#### REQUIREMENT
Set down the material exactly as given, please, from its first line through the line that includes "The input geometry".

#### DATA SUPPLIED
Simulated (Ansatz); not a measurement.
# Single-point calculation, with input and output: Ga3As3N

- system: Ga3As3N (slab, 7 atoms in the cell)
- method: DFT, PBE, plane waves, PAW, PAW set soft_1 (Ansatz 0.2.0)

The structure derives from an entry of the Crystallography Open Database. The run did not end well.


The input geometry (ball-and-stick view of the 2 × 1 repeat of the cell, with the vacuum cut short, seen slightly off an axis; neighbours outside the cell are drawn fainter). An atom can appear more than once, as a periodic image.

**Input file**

#### SOLUTION
Simulated (Ansatz); not a measurement.
# Single-point calculation, with input and output: Ga3As3N

- system: Ga3As3N (slab, 7 atoms in the cell)
- method: DFT, PBE, plane waves, PAW, PAW set soft_1 (Ansatz 0.2.0)

The structure derives from an entry of the Crystallography Open Database. The run did not end well.


The input geometry (ball-and-stick view of the 2 × 1 repeat of the cell, with the vacuum cut short, seen slightly off an axis; neighbours outside the cell are drawn fainter). An atom can appear more than once, as a periodic image.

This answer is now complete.